→ **WORK ITEM**: Using the listing below, print exactly everything from the line with "## Nb4Ga: single point with PBE" down to the line with "Functional | PBE |", both included, and nothing more.

→ **DATA SUPPLIED**:
============

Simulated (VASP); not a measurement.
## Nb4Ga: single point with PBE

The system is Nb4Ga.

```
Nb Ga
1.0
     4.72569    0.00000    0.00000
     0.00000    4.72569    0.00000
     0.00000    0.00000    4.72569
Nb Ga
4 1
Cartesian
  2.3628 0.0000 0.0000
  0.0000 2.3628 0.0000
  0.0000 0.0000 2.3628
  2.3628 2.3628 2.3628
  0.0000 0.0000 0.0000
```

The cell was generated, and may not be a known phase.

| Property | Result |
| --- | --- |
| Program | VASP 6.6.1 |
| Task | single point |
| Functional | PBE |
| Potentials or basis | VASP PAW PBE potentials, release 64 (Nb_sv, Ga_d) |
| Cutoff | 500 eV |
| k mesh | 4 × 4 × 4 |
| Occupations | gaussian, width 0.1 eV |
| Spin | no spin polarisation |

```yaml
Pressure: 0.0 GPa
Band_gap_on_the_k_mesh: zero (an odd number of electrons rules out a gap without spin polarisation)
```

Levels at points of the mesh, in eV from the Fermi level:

============

→ **YOUR SOLUTION**:
## Nb4Ga: single point with PBE

The system is Nb4Ga.

```
Nb Ga
1.0
     4.72569    0.00000    0.00000
     0.00000    4.72569    0.00000
     0.00000    0.00000    4.72569
Nb Ga
4 1
Cartesian
  2.3628 0.0000 0.0000
  0.0000 2.3628 0.0000
  0.0000 0.0000 2.3628
  2.3628 2.3628 2.3628
  0.0000 0.0000 0.0000
```

The cell was generated, and may not be a known phase.

| Property | Result |
| --- | --- |
| Program | VASP 6.6.1 |
| Task | single point |
| Functional | PBE |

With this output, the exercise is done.